------------------------------------
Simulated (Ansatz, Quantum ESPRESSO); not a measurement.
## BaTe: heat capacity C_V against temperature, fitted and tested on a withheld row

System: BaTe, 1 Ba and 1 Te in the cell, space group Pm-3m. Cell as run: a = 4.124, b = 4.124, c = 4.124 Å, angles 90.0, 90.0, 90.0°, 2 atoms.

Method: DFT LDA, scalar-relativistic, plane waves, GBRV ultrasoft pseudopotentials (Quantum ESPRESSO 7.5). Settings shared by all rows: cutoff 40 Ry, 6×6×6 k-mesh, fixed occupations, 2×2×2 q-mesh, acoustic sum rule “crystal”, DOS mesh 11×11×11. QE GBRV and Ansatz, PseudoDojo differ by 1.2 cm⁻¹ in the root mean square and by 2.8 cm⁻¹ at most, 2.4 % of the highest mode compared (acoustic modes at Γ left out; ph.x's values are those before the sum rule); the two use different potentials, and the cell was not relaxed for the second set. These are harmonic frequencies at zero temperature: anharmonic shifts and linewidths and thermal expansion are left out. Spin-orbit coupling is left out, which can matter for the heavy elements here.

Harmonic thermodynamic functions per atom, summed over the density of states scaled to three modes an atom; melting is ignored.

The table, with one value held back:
------------------------------------

- **Action item**
Beginning with the first line above, could you copy every line exactly, up to and including the one with "Harmonic thermodynamic functions"?

- **Task output**
Simulated (Ansatz, Quantum ESPRESSO); not a measurement.
## BaTe: heat capacity C_V against temperature, fitted and tested on a withheld row

System: BaTe, 1 Ba and 1 Te in the cell, space group Pm-3m. Cell as run: a = 4.124, b = 4.124, c = 4.124 Å, angles 90.0, 90.0, 90.0°, 2 atoms.

Method: DFT LDA, scalar-relativistic, plane waves, GBRV ultrasoft pseudopotentials (Quantum ESPRESSO 7.5). Settings shared by all rows: cutoff 40 Ry, 6×6×6 k-mesh, fixed occupations, 2×2×2 q-mesh, acoustic sum rule “crystal”, DOS mesh 11×11×11. QE GBRV and Ansatz, PseudoDojo differ by 1.2 cm⁻¹ in the root mean square and by 2.8 cm⁻¹ at most, 2.4 % of the highest mode compared (acoustic modes at Γ left out; ph.x's values are those before the sum rule); the two use different potentials, and the cell was not relaxed for the second set. These are harmonic frequencies at zero temperature: anharmonic shifts and linewidths and thermal expansion are left out. Spin-orbit coupling is left out, which can matter for the heavy elements here.

Harmonic thermodynamic functions per atom, summed over the density of states scaled to three modes an atom; melting is ignored.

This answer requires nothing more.